[ACTIVITY]: Below this sentence is a listing; return exactly its lines from the one with "6.754 | 1.82 | – |" to the one with "1.73 | 76 |", both kept, and nothing more.

::::::::
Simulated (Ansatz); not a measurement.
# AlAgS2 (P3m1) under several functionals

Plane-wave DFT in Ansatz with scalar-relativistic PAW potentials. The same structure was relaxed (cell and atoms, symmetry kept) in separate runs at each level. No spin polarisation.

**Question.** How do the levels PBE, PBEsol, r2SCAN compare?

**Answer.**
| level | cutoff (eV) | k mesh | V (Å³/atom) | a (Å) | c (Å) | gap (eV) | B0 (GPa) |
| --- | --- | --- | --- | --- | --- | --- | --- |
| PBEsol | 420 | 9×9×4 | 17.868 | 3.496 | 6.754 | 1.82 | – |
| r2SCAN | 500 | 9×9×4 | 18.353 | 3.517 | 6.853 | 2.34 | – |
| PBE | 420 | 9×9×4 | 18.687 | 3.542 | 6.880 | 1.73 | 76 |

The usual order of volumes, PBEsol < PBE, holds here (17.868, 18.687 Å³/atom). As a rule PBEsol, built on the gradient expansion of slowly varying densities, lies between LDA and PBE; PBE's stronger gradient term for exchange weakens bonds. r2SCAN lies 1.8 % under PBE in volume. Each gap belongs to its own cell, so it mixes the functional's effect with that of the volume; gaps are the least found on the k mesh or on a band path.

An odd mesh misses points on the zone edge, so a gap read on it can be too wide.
::::::::

[WRITTEN SOLUTION]:
| PBEsol | 420 | 9×9×4 | 17.868 | 3.496 | 6.754 | 1.82 | – |
| r2SCAN | 500 | 9×9×4 | 18.353 | 3.517 | 6.853 | 2.34 | – |
| PBE | 420 | 9×9×4 | 18.687 | 3.542 | 6.880 | 1.73 | 76 |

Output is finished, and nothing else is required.